*DATASET EXCERPTS*:
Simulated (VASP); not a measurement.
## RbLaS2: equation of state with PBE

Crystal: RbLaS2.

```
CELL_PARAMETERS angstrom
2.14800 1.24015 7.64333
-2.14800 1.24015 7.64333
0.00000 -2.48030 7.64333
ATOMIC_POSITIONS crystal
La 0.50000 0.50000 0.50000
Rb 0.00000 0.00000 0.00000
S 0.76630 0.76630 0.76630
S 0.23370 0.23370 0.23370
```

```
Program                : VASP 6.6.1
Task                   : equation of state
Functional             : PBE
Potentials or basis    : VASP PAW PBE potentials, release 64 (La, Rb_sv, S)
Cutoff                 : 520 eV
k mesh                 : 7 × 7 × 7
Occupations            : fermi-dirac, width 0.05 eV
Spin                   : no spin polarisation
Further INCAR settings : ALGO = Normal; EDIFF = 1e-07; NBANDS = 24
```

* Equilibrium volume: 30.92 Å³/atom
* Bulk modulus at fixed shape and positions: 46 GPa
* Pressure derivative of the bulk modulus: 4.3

*WORK ORDER*: With every line intact, print the records above again.

*RESPONSE BOX*:
Simulated (VASP); not a measurement.
## RbLaS2: equation of state with PBE

Crystal: RbLaS2.

```
CELL_PARAMETERS angstrom
2.14800 1.24015 7.64333
-2.14800 1.24015 7.64333
0.00000 -2.48030 7.64333
ATOMIC_POSITIONS crystal
La 0.50000 0.50000 0.50000
Rb 0.00000 0.00000 0.00000
S 0.76630 0.76630 0.76630
S 0.23370 0.23370 0.23370
```

```
Program                : VASP 6.6.1
Task                   : equation of state
Functional             : PBE
Potentials or basis    : VASP PAW PBE potentials, release 64 (La, Rb_sv, S)
Cutoff                 : 520 eV
k mesh                 : 7 × 7 × 7
Occupations            : fermi-dirac, width 0.05 eV
Spin                   : no spin polarisation
Further INCAR settings : ALGO = Normal; EDIFF = 1e-07; NBANDS = 24
```

* Equilibrium volume: 30.92 Å³/atom
* Bulk modulus at fixed shape and positions: 46 GPa
* Pressure derivative of the bulk modulus: 4.3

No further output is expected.